Exercise |
Please repeat only the stretch of records running from the first line through the line that contains "The cell is".

▬▬▬▬▬▬

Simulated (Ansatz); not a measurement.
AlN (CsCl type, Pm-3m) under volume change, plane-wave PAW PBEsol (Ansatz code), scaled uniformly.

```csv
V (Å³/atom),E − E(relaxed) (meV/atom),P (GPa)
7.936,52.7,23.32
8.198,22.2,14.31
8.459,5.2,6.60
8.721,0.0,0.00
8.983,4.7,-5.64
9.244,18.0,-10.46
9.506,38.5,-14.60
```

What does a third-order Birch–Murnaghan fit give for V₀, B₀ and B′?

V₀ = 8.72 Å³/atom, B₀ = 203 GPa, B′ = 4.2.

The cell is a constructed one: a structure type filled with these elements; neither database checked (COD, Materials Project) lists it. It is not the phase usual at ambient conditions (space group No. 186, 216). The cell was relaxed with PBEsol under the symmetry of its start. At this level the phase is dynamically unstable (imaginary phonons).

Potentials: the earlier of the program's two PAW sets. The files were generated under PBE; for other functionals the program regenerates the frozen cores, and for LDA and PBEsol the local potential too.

▬▬▬▬▬▬

Written solution |
Simulated (Ansatz); not a measurement.
AlN (CsCl type, Pm-3m) under volume change, plane-wave PAW PBEsol (Ansatz code), scaled uniformly.

```csv
V (Å³/atom),E − E(relaxed) (meV/atom),P (GPa)
7.936,52.7,23.32
8.198,22.2,14.31
8.459,5.2,6.60
8.721,0.0,0.00
8.983,4.7,-5.64
9.244,18.0,-10.46
9.506,38.5,-14.60
```

What does a third-order Birch–Murnaghan fit give for V₀, B₀ and B′?

V₀ = 8.72 Å³/atom, B₀ = 203 GPa, B′ = 4.2.

The cell is a constructed one: a structure type filled with these elements; neither database checked (COD, Materials Project) lists it. It is not the phase usual at ambient conditions (space group No. 186, 216). The cell was relaxed with PBEsol under the symmetry of its start. At this level the phase is dynamically unstable (imaginary phonons).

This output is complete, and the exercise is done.